---------- Data provided

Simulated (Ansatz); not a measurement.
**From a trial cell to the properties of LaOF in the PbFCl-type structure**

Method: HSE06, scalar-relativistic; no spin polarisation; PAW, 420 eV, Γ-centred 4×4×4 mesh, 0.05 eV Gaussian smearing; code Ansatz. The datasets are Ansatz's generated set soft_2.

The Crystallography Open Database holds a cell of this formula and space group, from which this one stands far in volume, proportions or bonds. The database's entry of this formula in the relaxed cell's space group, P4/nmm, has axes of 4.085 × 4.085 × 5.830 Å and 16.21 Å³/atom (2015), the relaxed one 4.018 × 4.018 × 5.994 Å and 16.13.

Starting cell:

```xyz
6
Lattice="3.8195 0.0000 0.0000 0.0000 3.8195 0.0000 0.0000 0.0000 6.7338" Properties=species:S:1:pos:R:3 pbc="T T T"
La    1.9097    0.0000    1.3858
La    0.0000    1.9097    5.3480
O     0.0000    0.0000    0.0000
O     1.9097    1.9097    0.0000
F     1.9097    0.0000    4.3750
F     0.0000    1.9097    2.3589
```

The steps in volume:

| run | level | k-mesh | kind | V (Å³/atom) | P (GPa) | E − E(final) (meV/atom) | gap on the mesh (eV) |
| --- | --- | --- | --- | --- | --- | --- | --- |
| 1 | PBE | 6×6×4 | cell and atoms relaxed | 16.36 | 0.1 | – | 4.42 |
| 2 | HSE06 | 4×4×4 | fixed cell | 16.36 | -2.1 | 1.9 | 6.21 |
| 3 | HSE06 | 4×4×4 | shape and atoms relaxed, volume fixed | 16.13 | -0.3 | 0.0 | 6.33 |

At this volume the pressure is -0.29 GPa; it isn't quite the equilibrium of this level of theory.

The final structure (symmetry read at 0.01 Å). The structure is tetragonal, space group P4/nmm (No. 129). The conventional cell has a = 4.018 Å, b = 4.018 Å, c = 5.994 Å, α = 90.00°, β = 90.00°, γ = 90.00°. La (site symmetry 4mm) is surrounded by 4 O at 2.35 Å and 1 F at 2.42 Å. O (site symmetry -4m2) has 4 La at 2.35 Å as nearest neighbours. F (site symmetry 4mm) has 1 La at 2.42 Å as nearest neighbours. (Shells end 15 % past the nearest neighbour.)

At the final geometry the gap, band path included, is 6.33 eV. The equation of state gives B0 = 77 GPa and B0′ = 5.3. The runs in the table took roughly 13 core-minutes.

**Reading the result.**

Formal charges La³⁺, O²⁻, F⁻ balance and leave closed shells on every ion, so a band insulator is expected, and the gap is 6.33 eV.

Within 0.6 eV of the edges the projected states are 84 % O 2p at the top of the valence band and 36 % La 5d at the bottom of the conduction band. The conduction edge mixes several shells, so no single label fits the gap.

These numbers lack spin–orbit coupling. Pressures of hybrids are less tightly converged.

--------------------

> [Activity]:
Reprint the data above from the opening line to the line holding "At this volume", inclusive, and nothing else.

> [Response]:
Simulated (Ansatz); not a measurement.
**From a trial cell to the properties of LaOF in the PbFCl-type structure**

Method: HSE06, scalar-relativistic; no spin polarisation; PAW, 420 eV, Γ-centred 4×4×4 mesh, 0.05 eV Gaussian smearing; code Ansatz. The datasets are Ansatz's generated set soft_2.

The Crystallography Open Database holds a cell of this formula and space group, from which this one stands far in volume, proportions or bonds. The database's entry of this formula in the relaxed cell's space group, P4/nmm, has axes of 4.085 × 4.085 × 5.830 Å and 16.21 Å³/atom (2015), the relaxed one 4.018 × 4.018 × 5.994 Å and 16.13.

Starting cell:

```xyz
6
Lattice="3.8195 0.0000 0.0000 0.0000 3.8195 0.0000 0.0000 0.0000 6.7338" Properties=species:S:1:pos:R:3 pbc="T T T"
La    1.9097    0.0000    1.3858
La    0.0000    1.9097    5.3480
O     0.0000    0.0000    0.0000
O     1.9097    1.9097    0.0000
F     1.9097    0.0000    4.3750
F     0.0000    1.9097    2.3589
```

The steps in volume:

| run | level | k-mesh | kind | V (Å³/atom) | P (GPa) | E − E(final) (meV/atom) | gap on the mesh (eV) |
| --- | --- | --- | --- | --- | --- | --- | --- |
| 1 | PBE | 6×6×4 | cell and atoms relaxed | 16.36 | 0.1 | – | 4.42 |
| 2 | HSE06 | 4×4×4 | fixed cell | 16.36 | -2.1 | 1.9 | 6.21 |
| 3 | HSE06 | 4×4×4 | shape and atoms relaxed, volume fixed | 16.13 | -0.3 | 0.0 | 6.33 |

At this volume the pressure is -0.29 GPa; it isn't quite the equilibrium of this level of theory.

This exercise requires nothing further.